- [Entries supplied]
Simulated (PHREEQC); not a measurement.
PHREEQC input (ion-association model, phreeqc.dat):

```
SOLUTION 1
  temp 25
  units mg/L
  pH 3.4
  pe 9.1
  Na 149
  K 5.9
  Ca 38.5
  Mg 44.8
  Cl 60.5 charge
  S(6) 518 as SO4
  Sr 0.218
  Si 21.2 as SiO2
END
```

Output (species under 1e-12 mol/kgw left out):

- [Assigned task]
Give back the full listing, exactly as it stands.

- [Reply]
Simulated (PHREEQC); not a measurement.
PHREEQC input (ion-association model, phreeqc.dat):

```
SOLUTION 1
  temp 25
  units mg/L
  pH 3.4
  pe 9.1
  Na 149
  K 5.9
  Ca 38.5
  Mg 44.8
  Cl 60.5 charge
  S(6) 518 as SO4
  Sr 0.218
  Si 21.2 as SiO2
END
```

Output (species under 1e-12 mol/kgw left out):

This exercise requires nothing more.